• [Task item] Of all the lines below, return only those starting with the line holding "It took 3.6" and going on through the line holding "coord.xyz is that of step 2.", exactly as written.

• [Extracted entries]
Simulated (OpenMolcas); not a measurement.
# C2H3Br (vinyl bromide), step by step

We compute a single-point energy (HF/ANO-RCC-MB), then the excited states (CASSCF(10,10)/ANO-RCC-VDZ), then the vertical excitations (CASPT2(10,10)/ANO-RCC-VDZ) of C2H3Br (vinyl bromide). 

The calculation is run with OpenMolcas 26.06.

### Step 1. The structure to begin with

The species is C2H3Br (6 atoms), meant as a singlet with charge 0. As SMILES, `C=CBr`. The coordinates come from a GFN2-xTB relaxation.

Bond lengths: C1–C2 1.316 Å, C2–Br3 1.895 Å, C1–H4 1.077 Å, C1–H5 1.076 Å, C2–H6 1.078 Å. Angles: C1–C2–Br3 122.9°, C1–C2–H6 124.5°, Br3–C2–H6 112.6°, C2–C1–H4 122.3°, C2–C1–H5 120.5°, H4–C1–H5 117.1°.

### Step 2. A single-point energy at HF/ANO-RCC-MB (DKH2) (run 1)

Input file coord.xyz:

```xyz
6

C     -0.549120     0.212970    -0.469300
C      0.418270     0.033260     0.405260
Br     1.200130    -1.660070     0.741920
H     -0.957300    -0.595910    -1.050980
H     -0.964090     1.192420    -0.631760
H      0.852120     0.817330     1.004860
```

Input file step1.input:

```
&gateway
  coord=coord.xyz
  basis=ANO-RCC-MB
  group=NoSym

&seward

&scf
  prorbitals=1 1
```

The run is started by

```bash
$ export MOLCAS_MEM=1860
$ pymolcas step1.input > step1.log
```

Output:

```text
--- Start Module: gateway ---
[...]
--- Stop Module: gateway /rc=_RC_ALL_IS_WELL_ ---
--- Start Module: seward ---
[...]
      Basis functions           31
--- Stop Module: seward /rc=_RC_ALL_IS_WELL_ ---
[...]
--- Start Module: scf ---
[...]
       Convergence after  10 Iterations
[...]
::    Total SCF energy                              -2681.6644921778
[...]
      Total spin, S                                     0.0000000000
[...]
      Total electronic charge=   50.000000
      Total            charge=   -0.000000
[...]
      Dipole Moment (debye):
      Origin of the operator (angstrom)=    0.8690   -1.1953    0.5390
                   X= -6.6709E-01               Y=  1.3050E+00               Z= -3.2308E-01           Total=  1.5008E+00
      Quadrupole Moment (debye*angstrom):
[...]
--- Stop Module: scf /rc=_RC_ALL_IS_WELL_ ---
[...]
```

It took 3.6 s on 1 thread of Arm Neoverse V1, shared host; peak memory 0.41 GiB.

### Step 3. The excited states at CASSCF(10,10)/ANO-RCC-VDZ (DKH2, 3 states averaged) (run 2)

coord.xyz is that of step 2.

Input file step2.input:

• [Response box]
It took 3.6 s on 1 thread of Arm Neoverse V1, shared host; peak memory 0.41 GiB.

### Step 3. The excited states at CASSCF(10,10)/ANO-RCC-VDZ (DKH2, 3 states averaged) (run 2)

coord.xyz is that of step 2.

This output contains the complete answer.